--------
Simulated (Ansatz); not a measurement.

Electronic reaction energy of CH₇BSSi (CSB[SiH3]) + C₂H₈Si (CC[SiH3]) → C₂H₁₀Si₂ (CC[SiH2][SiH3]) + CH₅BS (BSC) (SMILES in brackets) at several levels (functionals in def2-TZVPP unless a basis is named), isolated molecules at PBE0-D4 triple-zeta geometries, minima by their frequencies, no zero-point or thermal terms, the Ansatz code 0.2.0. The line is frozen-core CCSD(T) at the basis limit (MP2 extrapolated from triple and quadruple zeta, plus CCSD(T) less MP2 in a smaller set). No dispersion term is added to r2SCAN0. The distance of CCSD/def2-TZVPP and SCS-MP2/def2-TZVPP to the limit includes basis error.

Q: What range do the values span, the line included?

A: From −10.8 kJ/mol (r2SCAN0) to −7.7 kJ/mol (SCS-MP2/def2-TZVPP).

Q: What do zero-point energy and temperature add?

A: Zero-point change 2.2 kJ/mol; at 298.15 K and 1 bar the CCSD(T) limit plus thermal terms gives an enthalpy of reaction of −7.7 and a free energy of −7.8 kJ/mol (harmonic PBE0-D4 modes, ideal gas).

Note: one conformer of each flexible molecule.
--------

Within the material above, extract exactly the lines that start at the line containing "Electronic reaction energy" and stop after the line containing "A: Zero-point change", and only those.

Electronic reaction energy of CH₇BSSi (CSB[SiH3]) + C₂H₈Si (CC[SiH3]) → C₂H₁₀Si₂ (CC[SiH2][SiH3]) + CH₅BS (BSC) (SMILES in brackets) at several levels (functionals in def2-TZVPP unless a basis is named), isolated molecules at PBE0-D4 triple-zeta geometries, minima by their frequencies, no zero-point or thermal terms, the Ansatz code 0.2.0. The line is frozen-core CCSD(T) at the basis limit (MP2 extrapolated from triple and quadruple zeta, plus CCSD(T) less MP2 in a smaller set). No dispersion term is added to r2SCAN0. The distance of CCSD/def2-TZVPP and SCS-MP2/def2-TZVPP to the limit includes basis error.

Q: What range do the values span, the line included?

A: From −10.8 kJ/mol (r2SCAN0) to −7.7 kJ/mol (SCS-MP2/def2-TZVPP).

Q: What do zero-point energy and temperature add?

A: Zero-point change 2.2 kJ/mol; at 298.15 K and 1 bar the CCSD(T) limit plus thermal terms gives an enthalpy of reaction of −7.7 and a free energy of −7.8 kJ/mol (harmonic PBE0-D4 modes, ideal gas).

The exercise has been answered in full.